Every line of the data below is to be written out again exactly.

# # #

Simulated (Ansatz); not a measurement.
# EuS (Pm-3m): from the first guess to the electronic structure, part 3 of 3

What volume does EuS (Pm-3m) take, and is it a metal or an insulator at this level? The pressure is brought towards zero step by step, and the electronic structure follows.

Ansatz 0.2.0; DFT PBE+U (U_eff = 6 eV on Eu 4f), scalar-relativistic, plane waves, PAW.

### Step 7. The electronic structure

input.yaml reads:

# # #

- Answer space:
Simulated (Ansatz); not a measurement.
# EuS (Pm-3m): from the first guess to the electronic structure, part 3 of 3

What volume does EuS (Pm-3m) take, and is it a metal or an insulator at this level? The pressure is brought towards zero step by step, and the electronic structure follows.

Ansatz 0.2.0; DFT PBE+U (U_eff = 6 eV on Eu 4f), scalar-relativistic, plane waves, PAW.

### Step 7. The electronic structure

input.yaml reads:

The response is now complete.